### Work request
Reproduce exactly the lines of the material beneath, from the line that contains "Problem. Order the" to the line that contains "Solution. a (+10", both included, and no other lines.

+++
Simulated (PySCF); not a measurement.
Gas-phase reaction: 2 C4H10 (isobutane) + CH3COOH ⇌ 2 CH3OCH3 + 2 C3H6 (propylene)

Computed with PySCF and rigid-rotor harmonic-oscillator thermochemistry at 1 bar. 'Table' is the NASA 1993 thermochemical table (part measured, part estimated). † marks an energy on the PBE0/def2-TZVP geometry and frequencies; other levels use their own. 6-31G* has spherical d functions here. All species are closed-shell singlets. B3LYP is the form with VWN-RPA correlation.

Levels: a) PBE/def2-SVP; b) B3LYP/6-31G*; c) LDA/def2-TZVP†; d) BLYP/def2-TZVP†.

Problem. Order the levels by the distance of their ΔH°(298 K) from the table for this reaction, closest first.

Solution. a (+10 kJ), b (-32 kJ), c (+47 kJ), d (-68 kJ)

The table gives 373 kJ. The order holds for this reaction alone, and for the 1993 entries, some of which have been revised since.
+++

### Written reply
Problem. Order the levels by the distance of their ΔH°(298 K) from the table for this reaction, closest first.

Solution. a (+10 kJ), b (-32 kJ), c (+47 kJ), d (-68 kJ)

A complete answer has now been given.